Reproduce only what lies between the first line of the material below and the line containing "# H6Cl2O4, PBE: a", with both of those lines included and every line kept exact.

───── Data extract

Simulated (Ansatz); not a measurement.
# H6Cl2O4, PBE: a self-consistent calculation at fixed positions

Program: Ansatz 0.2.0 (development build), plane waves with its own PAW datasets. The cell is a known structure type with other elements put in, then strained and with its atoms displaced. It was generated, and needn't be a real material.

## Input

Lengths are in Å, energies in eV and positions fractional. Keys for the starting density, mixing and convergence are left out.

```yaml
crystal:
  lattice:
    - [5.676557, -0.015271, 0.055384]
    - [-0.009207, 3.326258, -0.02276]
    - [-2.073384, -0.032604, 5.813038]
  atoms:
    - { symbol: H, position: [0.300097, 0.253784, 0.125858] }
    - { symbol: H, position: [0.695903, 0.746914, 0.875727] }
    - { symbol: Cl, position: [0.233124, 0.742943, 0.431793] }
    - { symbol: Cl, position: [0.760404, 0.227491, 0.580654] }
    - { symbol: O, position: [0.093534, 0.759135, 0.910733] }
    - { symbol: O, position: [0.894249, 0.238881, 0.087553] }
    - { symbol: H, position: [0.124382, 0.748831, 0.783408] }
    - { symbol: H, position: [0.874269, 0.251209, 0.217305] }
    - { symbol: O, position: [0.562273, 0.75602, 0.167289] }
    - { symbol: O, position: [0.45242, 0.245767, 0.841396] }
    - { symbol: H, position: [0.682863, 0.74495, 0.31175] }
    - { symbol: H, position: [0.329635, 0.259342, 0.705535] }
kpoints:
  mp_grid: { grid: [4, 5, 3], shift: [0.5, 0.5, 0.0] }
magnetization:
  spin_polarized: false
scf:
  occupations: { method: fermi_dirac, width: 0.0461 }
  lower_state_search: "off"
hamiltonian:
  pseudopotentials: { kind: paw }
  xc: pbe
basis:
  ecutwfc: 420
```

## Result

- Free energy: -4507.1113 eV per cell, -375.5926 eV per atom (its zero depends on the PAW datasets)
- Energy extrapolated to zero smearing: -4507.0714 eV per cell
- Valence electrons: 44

──────────

Exercise solution:
Simulated (Ansatz); not a measurement.
# H6Cl2O4, PBE: a self-consistent calculation at fixed positions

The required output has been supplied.